════

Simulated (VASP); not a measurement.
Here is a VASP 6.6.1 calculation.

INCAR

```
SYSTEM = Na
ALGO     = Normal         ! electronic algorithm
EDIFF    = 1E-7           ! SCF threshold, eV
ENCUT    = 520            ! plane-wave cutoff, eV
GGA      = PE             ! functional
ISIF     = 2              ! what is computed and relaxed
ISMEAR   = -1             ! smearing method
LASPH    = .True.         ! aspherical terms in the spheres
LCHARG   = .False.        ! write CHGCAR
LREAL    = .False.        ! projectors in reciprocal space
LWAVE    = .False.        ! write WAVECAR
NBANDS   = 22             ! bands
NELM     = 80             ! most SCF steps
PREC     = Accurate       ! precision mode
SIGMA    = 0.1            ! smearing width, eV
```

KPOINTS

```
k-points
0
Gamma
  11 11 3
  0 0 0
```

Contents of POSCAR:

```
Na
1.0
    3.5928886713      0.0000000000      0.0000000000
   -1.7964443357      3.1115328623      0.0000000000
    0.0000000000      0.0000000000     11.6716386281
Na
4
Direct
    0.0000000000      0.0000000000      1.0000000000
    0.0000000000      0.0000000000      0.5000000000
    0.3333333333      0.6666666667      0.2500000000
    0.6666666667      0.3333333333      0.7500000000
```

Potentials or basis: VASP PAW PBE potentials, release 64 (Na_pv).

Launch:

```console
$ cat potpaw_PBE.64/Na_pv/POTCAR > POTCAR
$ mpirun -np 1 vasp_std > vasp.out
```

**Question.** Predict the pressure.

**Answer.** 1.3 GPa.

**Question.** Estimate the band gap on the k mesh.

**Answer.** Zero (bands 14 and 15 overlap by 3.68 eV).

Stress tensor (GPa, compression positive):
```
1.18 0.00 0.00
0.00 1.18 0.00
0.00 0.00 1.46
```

════

* _WORK INSTRUCTION_
Would you copy out exactly the lines above that start at the one containing "Potentials or basis: VASP" and end at the one containing "the k mesh.", inclusive?

* _ANSWER SPACE_
Potentials or basis: VASP PAW PBE potentials, release 64 (Na_pv).

Launch:

```console
$ cat potpaw_PBE.64/Na_pv/POTCAR > POTCAR
$ mpirun -np 1 vasp_std > vasp.out
```

**Question.** Predict the pressure.

**Answer.** 1.3 GPa.

**Question.** Estimate the band gap on the k mesh.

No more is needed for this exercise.